(Data begins)

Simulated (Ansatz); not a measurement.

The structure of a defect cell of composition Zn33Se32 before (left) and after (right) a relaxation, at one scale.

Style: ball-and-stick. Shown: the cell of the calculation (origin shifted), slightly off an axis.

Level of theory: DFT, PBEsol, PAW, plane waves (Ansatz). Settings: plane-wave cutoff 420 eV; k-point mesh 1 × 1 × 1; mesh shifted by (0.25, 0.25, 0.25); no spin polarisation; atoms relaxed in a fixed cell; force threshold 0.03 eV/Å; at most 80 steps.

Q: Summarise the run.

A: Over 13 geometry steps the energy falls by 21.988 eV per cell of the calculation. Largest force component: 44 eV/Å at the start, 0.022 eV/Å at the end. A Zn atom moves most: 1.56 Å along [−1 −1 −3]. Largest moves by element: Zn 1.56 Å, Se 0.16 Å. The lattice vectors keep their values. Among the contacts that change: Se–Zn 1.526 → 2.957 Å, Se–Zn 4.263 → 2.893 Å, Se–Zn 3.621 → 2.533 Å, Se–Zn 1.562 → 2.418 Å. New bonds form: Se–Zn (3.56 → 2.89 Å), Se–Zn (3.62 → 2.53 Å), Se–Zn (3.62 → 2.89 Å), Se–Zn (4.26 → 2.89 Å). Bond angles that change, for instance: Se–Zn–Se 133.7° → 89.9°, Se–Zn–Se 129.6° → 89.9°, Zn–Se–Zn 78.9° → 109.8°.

(Data ends)

Assigned task: Please transcribe the material line by line, exactly, from its opening line through the line that contains "Q: Summarise the run.".

Written response:
Simulated (Ansatz); not a measurement.

The structure of a defect cell of composition Zn33Se32 before (left) and after (right) a relaxation, at one scale.

Style: ball-and-stick. Shown: the cell of the calculation (origin shifted), slightly off an axis.

Level of theory: DFT, PBEsol, PAW, plane waves (Ansatz). Settings: plane-wave cutoff 420 eV; k-point mesh 1 × 1 × 1; mesh shifted by (0.25, 0.25, 0.25); no spin polarisation; atoms relaxed in a fixed cell; force threshold 0.03 eV/Å; at most 80 steps.

Q: Summarise the run.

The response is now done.